Return exactly the lines below, starting with the one that has "Potentials or basis: Ansatz PAW." and going on through the one that has "(1) Estimate the".

*** MATERIAL PROVIDED ***

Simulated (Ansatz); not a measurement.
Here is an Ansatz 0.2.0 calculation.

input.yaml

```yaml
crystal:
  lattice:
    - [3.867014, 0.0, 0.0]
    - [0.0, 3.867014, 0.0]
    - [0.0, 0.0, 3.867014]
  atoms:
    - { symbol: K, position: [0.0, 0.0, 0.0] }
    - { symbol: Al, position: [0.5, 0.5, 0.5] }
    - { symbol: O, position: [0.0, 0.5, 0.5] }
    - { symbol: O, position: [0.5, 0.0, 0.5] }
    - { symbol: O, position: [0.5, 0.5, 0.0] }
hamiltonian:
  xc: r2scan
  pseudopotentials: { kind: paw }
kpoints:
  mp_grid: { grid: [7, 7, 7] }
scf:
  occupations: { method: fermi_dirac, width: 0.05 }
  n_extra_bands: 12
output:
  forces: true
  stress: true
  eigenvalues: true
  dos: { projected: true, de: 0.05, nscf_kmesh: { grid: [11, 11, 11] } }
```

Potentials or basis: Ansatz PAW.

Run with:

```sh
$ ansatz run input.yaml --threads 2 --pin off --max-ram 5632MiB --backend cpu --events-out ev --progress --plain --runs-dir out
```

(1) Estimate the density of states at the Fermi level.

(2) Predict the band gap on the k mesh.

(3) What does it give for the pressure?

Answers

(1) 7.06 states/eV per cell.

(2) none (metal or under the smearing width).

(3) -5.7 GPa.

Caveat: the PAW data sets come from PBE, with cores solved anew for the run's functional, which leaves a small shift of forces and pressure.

***

- ANSWER SPACE:
Potentials or basis: Ansatz PAW.

Run with:

```sh
$ ansatz run input.yaml --threads 2 --pin off --max-ram 5632MiB --backend cpu --events-out ev --progress --plain --runs-dir out
```

(1) Estimate the density of states at the Fermi level.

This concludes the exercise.